Copy out the entries that follow. Leave none out.

┌────────

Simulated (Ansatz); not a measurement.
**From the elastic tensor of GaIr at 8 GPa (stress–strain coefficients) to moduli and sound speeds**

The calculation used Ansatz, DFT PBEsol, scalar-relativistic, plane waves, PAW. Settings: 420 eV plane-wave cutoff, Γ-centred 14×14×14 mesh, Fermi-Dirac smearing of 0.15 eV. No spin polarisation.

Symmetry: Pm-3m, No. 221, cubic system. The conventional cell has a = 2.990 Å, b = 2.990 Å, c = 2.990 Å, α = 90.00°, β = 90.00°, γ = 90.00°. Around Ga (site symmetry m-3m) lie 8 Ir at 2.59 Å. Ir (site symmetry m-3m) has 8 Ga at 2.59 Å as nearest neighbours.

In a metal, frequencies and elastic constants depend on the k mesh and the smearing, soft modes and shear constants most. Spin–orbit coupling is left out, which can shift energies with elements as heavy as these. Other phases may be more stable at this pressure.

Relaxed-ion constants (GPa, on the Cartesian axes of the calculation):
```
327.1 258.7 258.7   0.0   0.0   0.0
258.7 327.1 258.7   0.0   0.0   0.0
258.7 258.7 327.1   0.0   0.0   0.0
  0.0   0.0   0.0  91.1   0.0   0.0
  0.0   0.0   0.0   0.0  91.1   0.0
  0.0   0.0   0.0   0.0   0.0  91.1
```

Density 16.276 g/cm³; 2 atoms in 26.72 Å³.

└────────

- Result:
Simulated (Ansatz); not a measurement.
**From the elastic tensor of GaIr at 8 GPa (stress–strain coefficients) to moduli and sound speeds**

The calculation used Ansatz, DFT PBEsol, scalar-relativistic, plane waves, PAW. Settings: 420 eV plane-wave cutoff, Γ-centred 14×14×14 mesh, Fermi-Dirac smearing of 0.15 eV. No spin polarisation.

Symmetry: Pm-3m, No. 221, cubic system. The conventional cell has a = 2.990 Å, b = 2.990 Å, c = 2.990 Å, α = 90.00°, β = 90.00°, γ = 90.00°. Around Ga (site symmetry m-3m) lie 8 Ir at 2.59 Å. Ir (site symmetry m-3m) has 8 Ga at 2.59 Å as nearest neighbours.

In a metal, frequencies and elastic constants depend on the k mesh and the smearing, soft modes and shear constants most. Spin–orbit coupling is left out, which can shift energies with elements as heavy as these. Other phases may be more stable at this pressure.

Relaxed-ion constants (GPa, on the Cartesian axes of the calculation):
```
327.1 258.7 258.7   0.0   0.0   0.0
258.7 327.1 258.7   0.0   0.0   0.0
258.7 258.7 327.1   0.0   0.0   0.0
  0.0   0.0   0.0  91.1   0.0   0.0
  0.0   0.0   0.0   0.0  91.1   0.0
  0.0   0.0   0.0   0.0   0.0  91.1
```

Density 16.276 g/cm³; 2 atoms in 26.72 Å³.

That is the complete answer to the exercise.